Required action:
Return the run of lines below that opens with the line containing "Method: DFT PBE, scalar-relativistic, plane" and closes with the line containing "It takes space", keeping each one exact.

Record set:
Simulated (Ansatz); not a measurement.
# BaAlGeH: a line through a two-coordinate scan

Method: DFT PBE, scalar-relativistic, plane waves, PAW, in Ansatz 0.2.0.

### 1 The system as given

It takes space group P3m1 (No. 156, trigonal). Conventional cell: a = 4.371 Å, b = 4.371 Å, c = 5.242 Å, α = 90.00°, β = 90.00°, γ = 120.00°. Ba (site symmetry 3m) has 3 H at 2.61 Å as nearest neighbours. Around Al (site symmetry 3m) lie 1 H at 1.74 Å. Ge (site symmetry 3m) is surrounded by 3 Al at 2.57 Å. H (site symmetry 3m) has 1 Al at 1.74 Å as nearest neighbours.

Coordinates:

Written reply:
Method: DFT PBE, scalar-relativistic, plane waves, PAW, in Ansatz 0.2.0.

### 1 The system as given

It takes space group P3m1 (No. 156, trigonal). Conventional cell: a = 4.371 Å, b = 4.371 Å, c = 5.242 Å, α = 90.00°, β = 90.00°, γ = 120.00°. Ba (site symmetry 3m) has 3 H at 2.61 Å as nearest neighbours. Around Al (site symmetry 3m) lie 1 H at 1.74 Å. Ge (site symmetry 3m) is surrounded by 3 Al at 2.57 Å. H (site symmetry 3m) has 1 Al at 1.74 Å as nearest neighbours.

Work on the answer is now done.